Work task: Somewhere below is a line with "With ν_Q/ν₀ up" and, later, a line with "The largest force"; repeat those two lines and all the lines between them, exactly as they are.

Study material:
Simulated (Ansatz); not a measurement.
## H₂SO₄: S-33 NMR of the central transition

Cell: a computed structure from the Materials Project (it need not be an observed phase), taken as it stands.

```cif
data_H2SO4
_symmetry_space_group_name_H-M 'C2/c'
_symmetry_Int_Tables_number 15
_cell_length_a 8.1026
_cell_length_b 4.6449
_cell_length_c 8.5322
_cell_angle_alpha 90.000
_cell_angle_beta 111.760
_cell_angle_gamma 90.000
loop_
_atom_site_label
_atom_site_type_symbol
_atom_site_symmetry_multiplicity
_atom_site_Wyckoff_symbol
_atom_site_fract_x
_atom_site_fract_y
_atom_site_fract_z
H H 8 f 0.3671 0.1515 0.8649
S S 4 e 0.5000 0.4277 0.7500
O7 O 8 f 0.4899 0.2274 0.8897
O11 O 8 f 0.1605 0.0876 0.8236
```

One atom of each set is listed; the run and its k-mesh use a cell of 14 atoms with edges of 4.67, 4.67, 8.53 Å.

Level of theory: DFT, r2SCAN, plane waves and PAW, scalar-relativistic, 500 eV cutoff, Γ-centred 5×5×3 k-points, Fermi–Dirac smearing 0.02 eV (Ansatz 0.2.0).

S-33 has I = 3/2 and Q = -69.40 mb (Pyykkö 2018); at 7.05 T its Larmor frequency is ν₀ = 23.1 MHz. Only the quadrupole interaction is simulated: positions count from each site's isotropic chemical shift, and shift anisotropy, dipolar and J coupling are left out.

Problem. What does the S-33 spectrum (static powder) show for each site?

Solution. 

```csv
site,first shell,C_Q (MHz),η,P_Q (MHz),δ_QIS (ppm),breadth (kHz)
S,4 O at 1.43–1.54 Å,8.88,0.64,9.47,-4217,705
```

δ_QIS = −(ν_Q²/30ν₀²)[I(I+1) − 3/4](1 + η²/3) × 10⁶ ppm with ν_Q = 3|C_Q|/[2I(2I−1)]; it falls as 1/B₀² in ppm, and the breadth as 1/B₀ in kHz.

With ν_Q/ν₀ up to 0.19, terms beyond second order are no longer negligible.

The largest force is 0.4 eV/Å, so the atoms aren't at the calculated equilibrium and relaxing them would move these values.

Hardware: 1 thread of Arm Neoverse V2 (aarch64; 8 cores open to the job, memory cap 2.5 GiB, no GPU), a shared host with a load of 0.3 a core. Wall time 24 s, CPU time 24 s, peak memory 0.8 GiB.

Written response:
With ν_Q/ν₀ up to 0.19, terms beyond second order are no longer negligible.

The largest force is 0.4 eV/Å, so the atoms aren't at the calculated equilibrium and relaxing them would move these values.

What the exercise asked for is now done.